⁂

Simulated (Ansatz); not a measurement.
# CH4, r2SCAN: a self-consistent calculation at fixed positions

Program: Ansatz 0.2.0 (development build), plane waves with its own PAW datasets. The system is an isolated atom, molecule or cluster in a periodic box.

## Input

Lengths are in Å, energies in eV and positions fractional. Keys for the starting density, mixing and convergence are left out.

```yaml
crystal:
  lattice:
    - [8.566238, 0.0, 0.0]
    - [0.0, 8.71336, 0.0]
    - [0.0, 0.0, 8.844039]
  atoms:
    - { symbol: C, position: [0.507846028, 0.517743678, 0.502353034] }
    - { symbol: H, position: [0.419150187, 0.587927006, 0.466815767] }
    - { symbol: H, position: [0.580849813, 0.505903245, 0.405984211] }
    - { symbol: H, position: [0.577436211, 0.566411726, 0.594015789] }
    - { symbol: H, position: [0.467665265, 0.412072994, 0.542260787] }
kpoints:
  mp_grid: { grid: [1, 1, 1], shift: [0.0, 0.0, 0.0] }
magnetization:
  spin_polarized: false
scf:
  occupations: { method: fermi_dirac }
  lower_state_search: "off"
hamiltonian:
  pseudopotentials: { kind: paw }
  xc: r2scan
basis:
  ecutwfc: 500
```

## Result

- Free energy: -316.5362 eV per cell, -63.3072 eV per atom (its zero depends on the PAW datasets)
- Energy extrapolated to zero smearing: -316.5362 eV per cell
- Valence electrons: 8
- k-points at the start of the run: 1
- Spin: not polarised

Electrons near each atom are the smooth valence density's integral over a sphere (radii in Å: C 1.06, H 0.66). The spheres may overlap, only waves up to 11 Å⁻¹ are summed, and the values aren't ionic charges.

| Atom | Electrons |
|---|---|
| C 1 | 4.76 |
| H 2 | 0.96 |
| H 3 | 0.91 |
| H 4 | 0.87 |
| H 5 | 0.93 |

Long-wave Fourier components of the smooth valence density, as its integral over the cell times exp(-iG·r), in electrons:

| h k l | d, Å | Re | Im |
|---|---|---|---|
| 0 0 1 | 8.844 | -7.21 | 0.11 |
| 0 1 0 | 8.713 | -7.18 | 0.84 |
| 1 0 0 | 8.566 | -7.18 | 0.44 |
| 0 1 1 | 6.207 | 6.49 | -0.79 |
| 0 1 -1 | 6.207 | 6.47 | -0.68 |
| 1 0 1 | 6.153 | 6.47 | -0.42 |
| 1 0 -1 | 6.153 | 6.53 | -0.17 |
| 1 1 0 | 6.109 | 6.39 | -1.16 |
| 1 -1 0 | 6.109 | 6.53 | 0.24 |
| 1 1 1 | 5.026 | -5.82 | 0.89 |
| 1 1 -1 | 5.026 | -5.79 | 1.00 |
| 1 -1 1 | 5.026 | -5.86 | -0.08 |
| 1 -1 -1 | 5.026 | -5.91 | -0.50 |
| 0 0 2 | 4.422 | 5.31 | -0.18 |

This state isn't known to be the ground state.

⁂

» ASSIGNED TASK:
Scan the entries above for the line containing "6.49 | -0.79 |", and copy it and all lines after it exactly, down to and including the line containing "5.31 | -0.18 |".

» YOUR RESPONSE:
| 0 1 1 | 6.207 | 6.49 | -0.79 |
| 0 1 -1 | 6.207 | 6.47 | -0.68 |
| 1 0 1 | 6.153 | 6.47 | -0.42 |
| 1 0 -1 | 6.153 | 6.53 | -0.17 |
| 1 1 0 | 6.109 | 6.39 | -1.16 |
| 1 -1 0 | 6.109 | 6.53 | 0.24 |
| 1 1 1 | 5.026 | -5.82 | 0.89 |
| 1 1 -1 | 5.026 | -5.79 | 1.00 |
| 1 -1 1 | 5.026 | -5.86 | -0.08 |
| 1 -1 -1 | 5.026 | -5.91 | -0.50 |
| 0 0 2 | 4.422 | 5.31 | -0.18 |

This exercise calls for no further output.